> [Work task]:
Go through the listing and write out all of it exactly.

> [Data provided]:
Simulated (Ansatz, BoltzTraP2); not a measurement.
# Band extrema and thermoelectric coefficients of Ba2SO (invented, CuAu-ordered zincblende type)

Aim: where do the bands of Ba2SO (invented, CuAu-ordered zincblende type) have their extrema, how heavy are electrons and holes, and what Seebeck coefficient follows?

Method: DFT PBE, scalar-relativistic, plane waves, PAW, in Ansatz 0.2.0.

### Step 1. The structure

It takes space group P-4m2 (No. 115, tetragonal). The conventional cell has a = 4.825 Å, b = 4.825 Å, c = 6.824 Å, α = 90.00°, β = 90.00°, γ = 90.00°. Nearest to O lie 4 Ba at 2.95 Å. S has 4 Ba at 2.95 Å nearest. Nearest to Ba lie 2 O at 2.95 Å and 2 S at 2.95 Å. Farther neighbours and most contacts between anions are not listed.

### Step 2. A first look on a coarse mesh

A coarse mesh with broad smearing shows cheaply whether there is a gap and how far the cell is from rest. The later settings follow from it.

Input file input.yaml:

> [Exercise answer]:
Simulated (Ansatz, BoltzTraP2); not a measurement.
# Band extrema and thermoelectric coefficients of Ba2SO (invented, CuAu-ordered zincblende type)

Aim: where do the bands of Ba2SO (invented, CuAu-ordered zincblende type) have their extrema, how heavy are electrons and holes, and what Seebeck coefficient follows?

Method: DFT PBE, scalar-relativistic, plane waves, PAW, in Ansatz 0.2.0.

### Step 1. The structure

It takes space group P-4m2 (No. 115, tetragonal). The conventional cell has a = 4.825 Å, b = 4.825 Å, c = 6.824 Å, α = 90.00°, β = 90.00°, γ = 90.00°. Nearest to O lie 4 Ba at 2.95 Å. S has 4 Ba at 2.95 Å nearest. Nearest to Ba lie 2 O at 2.95 Å and 2 S at 2.95 Å. Farther neighbours and most contacts between anions are not listed.

### Step 2. A first look on a coarse mesh

A coarse mesh with broad smearing shows cheaply whether there is a gap and how far the cell is from rest. The later settings follow from it.

Input file input.yaml:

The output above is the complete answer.